Dataset records:
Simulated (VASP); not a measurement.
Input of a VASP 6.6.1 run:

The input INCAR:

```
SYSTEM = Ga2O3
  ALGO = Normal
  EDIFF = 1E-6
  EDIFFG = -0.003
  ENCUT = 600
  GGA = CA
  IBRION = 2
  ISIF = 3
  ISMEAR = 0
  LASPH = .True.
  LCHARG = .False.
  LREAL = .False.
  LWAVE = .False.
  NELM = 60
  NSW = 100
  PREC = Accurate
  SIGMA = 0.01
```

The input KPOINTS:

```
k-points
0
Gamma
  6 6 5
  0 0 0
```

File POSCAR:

Brief: Exactly as written above, copy out all the records.

Task result:
Simulated (VASP); not a measurement.
Input of a VASP 6.6.1 run:

The input INCAR:

```
SYSTEM = Ga2O3
  ALGO = Normal
  EDIFF = 1E-6
  EDIFFG = -0.003
  ENCUT = 600
  GGA = CA
  IBRION = 2
  ISIF = 3
  ISMEAR = 0
  LASPH = .True.
  LCHARG = .False.
  LREAL = .False.
  LWAVE = .False.
  NELM = 60
  NSW = 100
  PREC = Accurate
  SIGMA = 0.01
```

The input KPOINTS:

```
k-points
0
Gamma
  6 6 5
  0 0 0
```

File POSCAR:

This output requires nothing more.